* [Work request]
Repeat exactly, please, the opening lines of the data below, through and including the line where "The two are" sits.

Start of Block

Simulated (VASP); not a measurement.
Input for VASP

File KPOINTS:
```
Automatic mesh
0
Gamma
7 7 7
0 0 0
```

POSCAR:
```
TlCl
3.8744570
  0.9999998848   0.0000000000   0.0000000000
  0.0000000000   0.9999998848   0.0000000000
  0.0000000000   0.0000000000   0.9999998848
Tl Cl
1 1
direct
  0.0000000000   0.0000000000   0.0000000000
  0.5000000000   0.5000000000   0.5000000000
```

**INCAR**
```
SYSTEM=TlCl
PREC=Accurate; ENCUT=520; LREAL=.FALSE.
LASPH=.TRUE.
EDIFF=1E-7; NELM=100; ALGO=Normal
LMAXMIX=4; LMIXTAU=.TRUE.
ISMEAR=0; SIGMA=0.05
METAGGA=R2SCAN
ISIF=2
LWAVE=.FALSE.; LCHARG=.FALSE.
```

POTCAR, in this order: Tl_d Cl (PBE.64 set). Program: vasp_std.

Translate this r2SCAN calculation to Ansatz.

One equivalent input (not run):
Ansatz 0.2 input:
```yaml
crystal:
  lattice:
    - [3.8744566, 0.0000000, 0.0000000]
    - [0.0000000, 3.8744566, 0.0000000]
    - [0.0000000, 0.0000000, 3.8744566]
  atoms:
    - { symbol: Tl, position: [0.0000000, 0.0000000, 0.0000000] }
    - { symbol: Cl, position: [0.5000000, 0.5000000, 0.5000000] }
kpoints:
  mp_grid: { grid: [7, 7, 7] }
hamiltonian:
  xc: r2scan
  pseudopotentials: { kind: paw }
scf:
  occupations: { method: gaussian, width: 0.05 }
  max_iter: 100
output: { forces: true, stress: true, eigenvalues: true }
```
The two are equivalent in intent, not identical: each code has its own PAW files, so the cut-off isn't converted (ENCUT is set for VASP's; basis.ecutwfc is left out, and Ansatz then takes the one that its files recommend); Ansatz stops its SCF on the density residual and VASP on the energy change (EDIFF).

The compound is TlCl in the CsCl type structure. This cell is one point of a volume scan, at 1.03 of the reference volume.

End of Block

* [Your response]
Simulated (VASP); not a measurement.
Input for VASP

File KPOINTS:
```
Automatic mesh
0
Gamma
7 7 7
0 0 0
```

POSCAR:
```
TlCl
3.8744570
  0.9999998848   0.0000000000   0.0000000000
  0.0000000000   0.9999998848   0.0000000000
  0.0000000000   0.0000000000   0.9999998848
Tl Cl
1 1
direct
  0.0000000000   0.0000000000   0.0000000000
  0.5000000000   0.5000000000   0.5000000000
```

**INCAR**
```
SYSTEM=TlCl
PREC=Accurate; ENCUT=520; LREAL=.FALSE.
LASPH=.TRUE.
EDIFF=1E-7; NELM=100; ALGO=Normal
LMAXMIX=4; LMIXTAU=.TRUE.
ISMEAR=0; SIGMA=0.05
METAGGA=R2SCAN
ISIF=2
LWAVE=.FALSE.; LCHARG=.FALSE.
```

POTCAR, in this order: Tl_d Cl (PBE.64 set). Program: vasp_std.

Translate this r2SCAN calculation to Ansatz.

One equivalent input (not run):
Ansatz 0.2 input:
```yaml
crystal:
  lattice:
    - [3.8744566, 0.0000000, 0.0000000]
    - [0.0000000, 3.8744566, 0.0000000]
    - [0.0000000, 0.0000000, 3.8744566]
  atoms:
    - { symbol: Tl, position: [0.0000000, 0.0000000, 0.0000000] }
    - { symbol: Cl, position: [0.5000000, 0.5000000, 0.5000000] }
kpoints:
  mp_grid: { grid: [7, 7, 7] }
hamiltonian:
  xc: r2scan
  pseudopotentials: { kind: paw }
scf:
  occupations: { method: gaussian, width: 0.05 }
  max_iter: 100
output: { forces: true, stress: true, eigenvalues: true }
```
The two are equivalent in intent, not identical: each code has its own PAW files, so the cut-off isn't converted (ENCUT is set for VASP's; basis.ecutwfc is left out, and Ansatz then takes the one that its files recommend); Ansatz stops its SCF on the density residual and VASP on the energy change (EDIFF).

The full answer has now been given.